Data extracts:
*** Block opens ***

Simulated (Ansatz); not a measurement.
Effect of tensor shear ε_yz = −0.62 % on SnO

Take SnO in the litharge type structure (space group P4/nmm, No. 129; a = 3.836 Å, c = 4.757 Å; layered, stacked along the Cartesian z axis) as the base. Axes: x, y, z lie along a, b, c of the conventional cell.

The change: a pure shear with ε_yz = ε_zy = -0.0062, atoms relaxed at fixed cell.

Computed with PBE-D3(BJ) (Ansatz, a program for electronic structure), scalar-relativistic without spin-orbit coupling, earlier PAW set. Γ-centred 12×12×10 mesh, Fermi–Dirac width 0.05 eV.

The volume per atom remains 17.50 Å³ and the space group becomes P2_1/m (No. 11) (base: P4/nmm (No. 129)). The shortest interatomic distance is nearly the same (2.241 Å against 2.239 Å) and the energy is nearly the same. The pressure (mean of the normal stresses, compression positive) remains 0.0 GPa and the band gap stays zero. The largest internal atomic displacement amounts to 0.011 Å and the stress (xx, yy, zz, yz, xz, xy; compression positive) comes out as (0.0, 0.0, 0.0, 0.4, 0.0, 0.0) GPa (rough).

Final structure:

*** Block closes ***

Task item: Line by line, output the data precisely as shown above.

Task response:
Simulated (Ansatz); not a measurement.
Effect of tensor shear ε_yz = −0.62 % on SnO

Take SnO in the litharge type structure (space group P4/nmm, No. 129; a = 3.836 Å, c = 4.757 Å; layered, stacked along the Cartesian z axis) as the base. Axes: x, y, z lie along a, b, c of the conventional cell.

The change: a pure shear with ε_yz = ε_zy = -0.0062, atoms relaxed at fixed cell.

Computed with PBE-D3(BJ) (Ansatz, a program for electronic structure), scalar-relativistic without spin-orbit coupling, earlier PAW set. Γ-centred 12×12×10 mesh, Fermi–Dirac width 0.05 eV.

The volume per atom remains 17.50 Å³ and the space group becomes P2_1/m (No. 11) (base: P4/nmm (No. 129)). The shortest interatomic distance is nearly the same (2.241 Å against 2.239 Å) and the energy is nearly the same. The pressure (mean of the normal stresses, compression positive) remains 0.0 GPa and the band gap stays zero. The largest internal atomic displacement amounts to 0.011 Å and the stress (xx, yy, zz, yz, xz, xy; compression positive) comes out as (0.0, 0.0, 0.0, 0.4, 0.0, 0.0) GPa (rough).

Final structure:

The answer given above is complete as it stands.